ASSIGNMENT = Restate word for word the lines of the data below, from the first through the one that has "1.34 eV/Å |".

** Opening DATA TO EXAMINE block **

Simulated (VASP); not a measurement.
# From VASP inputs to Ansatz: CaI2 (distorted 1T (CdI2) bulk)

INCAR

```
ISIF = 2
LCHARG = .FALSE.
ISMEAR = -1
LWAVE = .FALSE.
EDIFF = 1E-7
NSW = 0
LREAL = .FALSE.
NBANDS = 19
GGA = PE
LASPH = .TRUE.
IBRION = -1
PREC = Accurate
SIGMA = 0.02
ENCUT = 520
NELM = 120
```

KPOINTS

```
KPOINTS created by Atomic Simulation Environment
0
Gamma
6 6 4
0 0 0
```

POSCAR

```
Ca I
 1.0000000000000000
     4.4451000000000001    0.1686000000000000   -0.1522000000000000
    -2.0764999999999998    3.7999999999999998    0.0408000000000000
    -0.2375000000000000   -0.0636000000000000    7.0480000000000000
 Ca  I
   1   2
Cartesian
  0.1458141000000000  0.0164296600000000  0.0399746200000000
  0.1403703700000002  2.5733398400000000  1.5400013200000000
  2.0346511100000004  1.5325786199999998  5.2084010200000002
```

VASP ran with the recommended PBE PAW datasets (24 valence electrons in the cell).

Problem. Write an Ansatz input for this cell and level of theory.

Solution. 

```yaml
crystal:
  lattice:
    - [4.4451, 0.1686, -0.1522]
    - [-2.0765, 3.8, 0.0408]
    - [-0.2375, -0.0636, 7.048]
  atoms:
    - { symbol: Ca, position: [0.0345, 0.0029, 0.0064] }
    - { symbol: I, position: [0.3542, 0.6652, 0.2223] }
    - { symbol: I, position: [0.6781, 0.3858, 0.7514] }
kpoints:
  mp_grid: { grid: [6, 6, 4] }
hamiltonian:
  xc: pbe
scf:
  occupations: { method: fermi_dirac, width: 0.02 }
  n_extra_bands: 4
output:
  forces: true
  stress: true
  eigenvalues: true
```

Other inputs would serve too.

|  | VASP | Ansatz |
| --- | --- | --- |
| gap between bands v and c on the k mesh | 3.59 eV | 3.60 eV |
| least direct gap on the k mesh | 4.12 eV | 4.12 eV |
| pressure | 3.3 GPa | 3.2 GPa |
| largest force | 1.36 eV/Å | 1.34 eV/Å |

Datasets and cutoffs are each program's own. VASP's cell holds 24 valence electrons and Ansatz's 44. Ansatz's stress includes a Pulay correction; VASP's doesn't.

** Closing DATA TO EXAMINE block **

ANSWER SPACE =
Simulated (VASP); not a measurement.
# From VASP inputs to Ansatz: CaI2 (distorted 1T (CdI2) bulk)

INCAR

```
ISIF = 2
LCHARG = .FALSE.
ISMEAR = -1
LWAVE = .FALSE.
EDIFF = 1E-7
NSW = 0
LREAL = .FALSE.
NBANDS = 19
GGA = PE
LASPH = .TRUE.
IBRION = -1
PREC = Accurate
SIGMA = 0.02
ENCUT = 520
NELM = 120
```

KPOINTS

```
KPOINTS created by Atomic Simulation Environment
0
Gamma
6 6 4
0 0 0
```

POSCAR

```
Ca I
 1.0000000000000000
     4.4451000000000001    0.1686000000000000   -0.1522000000000000
    -2.0764999999999998    3.7999999999999998    0.0408000000000000
    -0.2375000000000000   -0.0636000000000000    7.0480000000000000
 Ca  I
   1   2
Cartesian
  0.1458141000000000  0.0164296600000000  0.0399746200000000
  0.1403703700000002  2.5733398400000000  1.5400013200000000
  2.0346511100000004  1.5325786199999998  5.2084010200000002
```

VASP ran with the recommended PBE PAW datasets (24 valence electrons in the cell).

Problem. Write an Ansatz input for this cell and level of theory.

Solution. 

```yaml
crystal:
  lattice:
    - [4.4451, 0.1686, -0.1522]
    - [-2.0765, 3.8, 0.0408]
    - [-0.2375, -0.0636, 7.048]
  atoms:
    - { symbol: Ca, position: [0.0345, 0.0029, 0.0064] }
    - { symbol: I, position: [0.3542, 0.6652, 0.2223] }
    - { symbol: I, position: [0.6781, 0.3858, 0.7514] }
kpoints:
  mp_grid: { grid: [6, 6, 4] }
hamiltonian:
  xc: pbe
scf:
  occupations: { method: fermi_dirac, width: 0.02 }
  n_extra_bands: 4
output:
  forces: true
  stress: true
  eigenvalues: true
```

Other inputs would serve too.

|  | VASP | Ansatz |
| --- | --- | --- |
| gap between bands v and c on the k mesh | 3.59 eV | 3.60 eV |
| least direct gap on the k mesh | 4.12 eV | 4.12 eV |
| pressure | 3.3 GPa | 3.2 GPa |
| largest force | 1.36 eV/Å | 1.34 eV/Å |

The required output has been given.